+ + +

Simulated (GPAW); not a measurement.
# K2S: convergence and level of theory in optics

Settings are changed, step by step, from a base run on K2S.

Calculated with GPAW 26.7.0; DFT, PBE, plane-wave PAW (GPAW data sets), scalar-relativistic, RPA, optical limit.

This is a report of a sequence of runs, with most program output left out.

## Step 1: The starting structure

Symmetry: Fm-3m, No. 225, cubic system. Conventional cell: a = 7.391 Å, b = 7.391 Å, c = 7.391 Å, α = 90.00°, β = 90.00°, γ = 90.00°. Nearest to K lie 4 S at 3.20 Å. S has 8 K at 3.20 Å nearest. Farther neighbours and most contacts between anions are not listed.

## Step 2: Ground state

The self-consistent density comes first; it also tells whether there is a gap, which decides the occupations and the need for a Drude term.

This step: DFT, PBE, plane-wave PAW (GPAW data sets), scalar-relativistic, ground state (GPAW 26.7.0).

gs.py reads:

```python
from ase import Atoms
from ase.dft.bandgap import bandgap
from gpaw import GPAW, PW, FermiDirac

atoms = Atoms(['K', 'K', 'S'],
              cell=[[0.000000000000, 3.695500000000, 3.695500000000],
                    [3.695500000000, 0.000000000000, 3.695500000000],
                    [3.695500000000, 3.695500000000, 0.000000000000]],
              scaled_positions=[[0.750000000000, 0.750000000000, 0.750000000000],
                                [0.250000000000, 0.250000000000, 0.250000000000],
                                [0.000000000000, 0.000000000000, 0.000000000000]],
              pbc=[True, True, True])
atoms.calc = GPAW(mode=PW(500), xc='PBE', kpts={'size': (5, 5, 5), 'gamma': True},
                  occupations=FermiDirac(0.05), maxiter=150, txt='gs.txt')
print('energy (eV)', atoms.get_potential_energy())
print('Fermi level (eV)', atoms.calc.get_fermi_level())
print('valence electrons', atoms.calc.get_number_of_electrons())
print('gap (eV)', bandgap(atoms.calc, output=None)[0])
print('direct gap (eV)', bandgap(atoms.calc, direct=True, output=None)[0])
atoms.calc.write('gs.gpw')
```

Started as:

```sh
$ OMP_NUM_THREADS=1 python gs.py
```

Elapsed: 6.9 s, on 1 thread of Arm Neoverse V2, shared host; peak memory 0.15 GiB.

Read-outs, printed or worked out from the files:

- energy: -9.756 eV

+ + +

Using only the listing above, restate exactly the lines from the line containing "Elapsed: 6.9 s, on" through the line containing "Read-outs, printed or", both included.

→ YOUR SOLUTION
Elapsed: 6.9 s, on 1 thread of Arm Neoverse V2, shared host; peak memory 0.15 GiB.

Read-outs, printed or worked out from the files:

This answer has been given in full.